▸ SUPPLIED RECORDS:
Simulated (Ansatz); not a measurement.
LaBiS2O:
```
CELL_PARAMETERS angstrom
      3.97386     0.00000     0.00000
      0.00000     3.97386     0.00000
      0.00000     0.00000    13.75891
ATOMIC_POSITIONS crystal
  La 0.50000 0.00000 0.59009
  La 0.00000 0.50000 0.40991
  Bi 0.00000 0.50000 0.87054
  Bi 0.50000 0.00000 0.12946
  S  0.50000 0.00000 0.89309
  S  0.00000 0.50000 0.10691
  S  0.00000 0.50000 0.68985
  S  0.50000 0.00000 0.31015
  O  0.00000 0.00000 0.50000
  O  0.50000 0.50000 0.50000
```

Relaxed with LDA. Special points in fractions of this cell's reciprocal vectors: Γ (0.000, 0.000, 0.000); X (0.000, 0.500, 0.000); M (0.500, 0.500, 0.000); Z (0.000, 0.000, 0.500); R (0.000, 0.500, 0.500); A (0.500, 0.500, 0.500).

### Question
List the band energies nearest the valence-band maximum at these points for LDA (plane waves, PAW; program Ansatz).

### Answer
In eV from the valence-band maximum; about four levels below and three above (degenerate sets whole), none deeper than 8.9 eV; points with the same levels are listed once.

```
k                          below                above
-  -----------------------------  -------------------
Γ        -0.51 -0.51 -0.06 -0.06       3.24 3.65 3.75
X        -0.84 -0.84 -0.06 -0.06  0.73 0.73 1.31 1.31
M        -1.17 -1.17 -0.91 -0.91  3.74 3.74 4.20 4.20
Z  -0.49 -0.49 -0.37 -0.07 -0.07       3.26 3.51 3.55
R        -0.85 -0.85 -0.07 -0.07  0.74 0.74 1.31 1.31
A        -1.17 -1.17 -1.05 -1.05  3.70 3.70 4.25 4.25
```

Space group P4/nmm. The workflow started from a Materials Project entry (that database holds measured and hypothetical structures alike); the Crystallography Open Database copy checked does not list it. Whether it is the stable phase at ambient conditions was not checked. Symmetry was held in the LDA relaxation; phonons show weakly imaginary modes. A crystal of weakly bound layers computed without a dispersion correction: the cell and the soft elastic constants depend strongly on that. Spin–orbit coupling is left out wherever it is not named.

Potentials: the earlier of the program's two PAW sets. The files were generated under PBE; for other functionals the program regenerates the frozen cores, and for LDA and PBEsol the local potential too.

▸ WORK REQUEST: The answer must be a verbatim transcription of the entries above, from the first line through the line that contains "### Question", and nothing more.

▸ WRITTEN SOLUTION:
Simulated (Ansatz); not a measurement.
LaBiS2O:
```
CELL_PARAMETERS angstrom
      3.97386     0.00000     0.00000
      0.00000     3.97386     0.00000
      0.00000     0.00000    13.75891
ATOMIC_POSITIONS crystal
  La 0.50000 0.00000 0.59009
  La 0.00000 0.50000 0.40991
  Bi 0.00000 0.50000 0.87054
  Bi 0.50000 0.00000 0.12946
  S  0.50000 0.00000 0.89309
  S  0.00000 0.50000 0.10691
  S  0.00000 0.50000 0.68985
  S  0.50000 0.00000 0.31015
  O  0.00000 0.00000 0.50000
  O  0.50000 0.50000 0.50000
```

Relaxed with LDA. Special points in fractions of this cell's reciprocal vectors: Γ (0.000, 0.000, 0.000); X (0.000, 0.500, 0.000); M (0.500, 0.500, 0.000); Z (0.000, 0.000, 0.500); R (0.000, 0.500, 0.500); A (0.500, 0.500, 0.500).

### Question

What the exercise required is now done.